___
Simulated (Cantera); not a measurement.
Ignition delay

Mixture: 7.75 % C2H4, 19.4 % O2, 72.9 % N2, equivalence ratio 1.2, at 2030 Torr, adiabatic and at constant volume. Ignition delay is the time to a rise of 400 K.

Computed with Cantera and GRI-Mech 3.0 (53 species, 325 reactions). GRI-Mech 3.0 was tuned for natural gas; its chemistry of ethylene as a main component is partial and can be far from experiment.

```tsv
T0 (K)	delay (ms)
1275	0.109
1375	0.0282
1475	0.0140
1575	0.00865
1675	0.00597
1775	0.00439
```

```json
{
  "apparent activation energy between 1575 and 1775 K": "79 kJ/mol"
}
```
___

Give back the material above in its entirety, with every word intact.

Simulated (Cantera); not a measurement.
Ignition delay

Mixture: 7.75 % C2H4, 19.4 % O2, 72.9 % N2, equivalence ratio 1.2, at 2030 Torr, adiabatic and at constant volume. Ignition delay is the time to a rise of 400 K.

Computed with Cantera and GRI-Mech 3.0 (53 species, 325 reactions). GRI-Mech 3.0 was tuned for natural gas; its chemistry of ethylene as a main component is partial and can be far from experiment.

```tsv
T0 (K)	delay (ms)
1275	0.109
1375	0.0282
1475	0.0140
1575	0.00865
1675	0.00597
1775	0.00439
```

```json
{
  "apparent activation energy between 1575 and 1775 K": "79 kJ/mol"
}
```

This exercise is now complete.